/---

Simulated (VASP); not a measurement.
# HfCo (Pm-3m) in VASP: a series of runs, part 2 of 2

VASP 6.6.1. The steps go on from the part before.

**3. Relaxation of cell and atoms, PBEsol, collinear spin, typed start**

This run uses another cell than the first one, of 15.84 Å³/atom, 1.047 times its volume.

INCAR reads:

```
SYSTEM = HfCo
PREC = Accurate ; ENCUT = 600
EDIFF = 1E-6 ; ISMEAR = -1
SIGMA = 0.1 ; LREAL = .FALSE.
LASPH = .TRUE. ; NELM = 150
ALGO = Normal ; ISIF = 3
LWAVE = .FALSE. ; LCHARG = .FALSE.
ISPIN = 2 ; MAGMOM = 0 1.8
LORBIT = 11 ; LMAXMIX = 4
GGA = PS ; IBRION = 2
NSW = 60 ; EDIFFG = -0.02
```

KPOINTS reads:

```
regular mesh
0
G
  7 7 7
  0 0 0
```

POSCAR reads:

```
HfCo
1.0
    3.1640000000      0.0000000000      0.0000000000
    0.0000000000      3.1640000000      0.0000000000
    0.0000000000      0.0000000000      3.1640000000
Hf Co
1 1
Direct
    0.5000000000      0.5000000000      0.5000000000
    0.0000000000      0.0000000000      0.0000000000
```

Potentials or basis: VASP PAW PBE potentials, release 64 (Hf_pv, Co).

\---

- **BRIEF**: Print all the data exactly as shown above.

- **EXERCISE SOLUTION**:
Simulated (VASP); not a measurement.
# HfCo (Pm-3m) in VASP: a series of runs, part 2 of 2

VASP 6.6.1. The steps go on from the part before.

**3. Relaxation of cell and atoms, PBEsol, collinear spin, typed start**

This run uses another cell than the first one, of 15.84 Å³/atom, 1.047 times its volume.

INCAR reads:

```
SYSTEM = HfCo
PREC = Accurate ; ENCUT = 600
EDIFF = 1E-6 ; ISMEAR = -1
SIGMA = 0.1 ; LREAL = .FALSE.
LASPH = .TRUE. ; NELM = 150
ALGO = Normal ; ISIF = 3
LWAVE = .FALSE. ; LCHARG = .FALSE.
ISPIN = 2 ; MAGMOM = 0 1.8
LORBIT = 11 ; LMAXMIX = 4
GGA = PS ; IBRION = 2
NSW = 60 ; EDIFFG = -0.02
```

KPOINTS reads:

```
regular mesh
0
G
  7 7 7
  0 0 0
```

POSCAR reads:

```
HfCo
1.0
    3.1640000000      0.0000000000      0.0000000000
    0.0000000000      3.1640000000      0.0000000000
    0.0000000000      0.0000000000      3.1640000000
Hf Co
1 1
Direct
    0.5000000000      0.5000000000      0.5000000000
    0.0000000000      0.0000000000      0.0000000000
```

Potentials or basis: VASP PAW PBE potentials, release 64 (Hf_pv, Co).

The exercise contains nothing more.